DATA SUPPLIED: Begin

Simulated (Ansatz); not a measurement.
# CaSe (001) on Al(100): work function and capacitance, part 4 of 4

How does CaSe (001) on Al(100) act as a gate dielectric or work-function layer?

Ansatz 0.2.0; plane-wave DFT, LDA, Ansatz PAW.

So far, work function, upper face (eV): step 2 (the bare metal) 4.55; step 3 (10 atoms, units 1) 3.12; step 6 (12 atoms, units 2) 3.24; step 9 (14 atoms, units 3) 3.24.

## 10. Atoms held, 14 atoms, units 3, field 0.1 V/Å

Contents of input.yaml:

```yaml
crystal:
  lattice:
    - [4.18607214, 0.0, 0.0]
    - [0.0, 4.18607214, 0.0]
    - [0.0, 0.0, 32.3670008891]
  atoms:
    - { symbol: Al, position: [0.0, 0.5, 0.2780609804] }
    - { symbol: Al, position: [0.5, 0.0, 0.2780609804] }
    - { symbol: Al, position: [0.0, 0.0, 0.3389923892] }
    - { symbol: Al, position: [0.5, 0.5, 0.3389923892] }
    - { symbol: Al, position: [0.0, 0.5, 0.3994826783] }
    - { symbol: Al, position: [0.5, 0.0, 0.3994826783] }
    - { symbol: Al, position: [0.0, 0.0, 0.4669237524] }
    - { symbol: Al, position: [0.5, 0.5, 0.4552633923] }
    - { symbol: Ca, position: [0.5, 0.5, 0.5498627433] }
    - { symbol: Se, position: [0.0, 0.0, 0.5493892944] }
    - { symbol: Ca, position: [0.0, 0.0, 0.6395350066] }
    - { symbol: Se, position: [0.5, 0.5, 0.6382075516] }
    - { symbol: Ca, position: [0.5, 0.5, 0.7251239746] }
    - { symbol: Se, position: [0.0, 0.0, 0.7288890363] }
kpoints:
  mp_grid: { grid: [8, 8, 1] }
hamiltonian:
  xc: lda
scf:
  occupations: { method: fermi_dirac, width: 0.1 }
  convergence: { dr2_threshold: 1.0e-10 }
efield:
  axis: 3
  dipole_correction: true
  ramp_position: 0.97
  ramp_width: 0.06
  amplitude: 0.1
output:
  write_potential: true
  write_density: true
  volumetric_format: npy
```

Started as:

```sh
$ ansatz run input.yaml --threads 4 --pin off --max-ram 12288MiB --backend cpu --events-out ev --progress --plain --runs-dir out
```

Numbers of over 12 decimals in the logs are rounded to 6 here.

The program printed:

DATA SUPPLIED: End

- WORK ORDER:
Your task for the entries above: copy exactly the span starting with the line with "## 10. Atoms" and going on through the line with "Numbers of over", both lines included, and nothing else.

- ANSWER AREA:
## 10. Atoms held, 14 atoms, units 3, field 0.1 V/Å

Contents of input.yaml:

```yaml
crystal:
  lattice:
    - [4.18607214, 0.0, 0.0]
    - [0.0, 4.18607214, 0.0]
    - [0.0, 0.0, 32.3670008891]
  atoms:
    - { symbol: Al, position: [0.0, 0.5, 0.2780609804] }
    - { symbol: Al, position: [0.5, 0.0, 0.2780609804] }
    - { symbol: Al, position: [0.0, 0.0, 0.3389923892] }
    - { symbol: Al, position: [0.5, 0.5, 0.3389923892] }
    - { symbol: Al, position: [0.0, 0.5, 0.3994826783] }
    - { symbol: Al, position: [0.5, 0.0, 0.3994826783] }
    - { symbol: Al, position: [0.0, 0.0, 0.4669237524] }
    - { symbol: Al, position: [0.5, 0.5, 0.4552633923] }
    - { symbol: Ca, position: [0.5, 0.5, 0.5498627433] }
    - { symbol: Se, position: [0.0, 0.0, 0.5493892944] }
    - { symbol: Ca, position: [0.0, 0.0, 0.6395350066] }
    - { symbol: Se, position: [0.5, 0.5, 0.6382075516] }
    - { symbol: Ca, position: [0.5, 0.5, 0.7251239746] }
    - { symbol: Se, position: [0.0, 0.0, 0.7288890363] }
kpoints:
  mp_grid: { grid: [8, 8, 1] }
hamiltonian:
  xc: lda
scf:
  occupations: { method: fermi_dirac, width: 0.1 }
  convergence: { dr2_threshold: 1.0e-10 }
efield:
  axis: 3
  dipole_correction: true
  ramp_position: 0.97
  ramp_width: 0.06
  amplitude: 0.1
output:
  write_potential: true
  write_density: true
  volumetric_format: npy
```

Started as:

```sh
$ ansatz run input.yaml --threads 4 --pin off --max-ram 12288MiB --backend cpu --events-out ev --progress --plain --runs-dir out
```

Numbers of over 12 decimals in the logs are rounded to 6 here.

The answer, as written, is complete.